Provided data ▸
::::::
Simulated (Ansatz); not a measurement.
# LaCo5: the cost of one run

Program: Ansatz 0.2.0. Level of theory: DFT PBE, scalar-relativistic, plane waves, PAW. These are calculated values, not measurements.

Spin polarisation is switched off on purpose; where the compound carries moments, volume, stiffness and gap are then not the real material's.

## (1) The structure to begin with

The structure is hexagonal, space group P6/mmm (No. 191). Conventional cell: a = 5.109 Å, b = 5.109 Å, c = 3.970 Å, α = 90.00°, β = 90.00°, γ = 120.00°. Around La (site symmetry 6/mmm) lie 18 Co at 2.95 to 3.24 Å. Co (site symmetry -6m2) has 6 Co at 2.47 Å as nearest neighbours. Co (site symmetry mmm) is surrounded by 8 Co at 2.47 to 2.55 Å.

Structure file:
::::::

Task item ▸ Copy the records above faithfully. Begin at their first line, end at the line containing "Program: Ansatz 0.2.0.", and include nothing else.

Answer box ▸
Simulated (Ansatz); not a measurement.
# LaCo5: the cost of one run

Program: Ansatz 0.2.0. Level of theory: DFT PBE, scalar-relativistic, plane waves, PAW. These are calculated values, not measurements.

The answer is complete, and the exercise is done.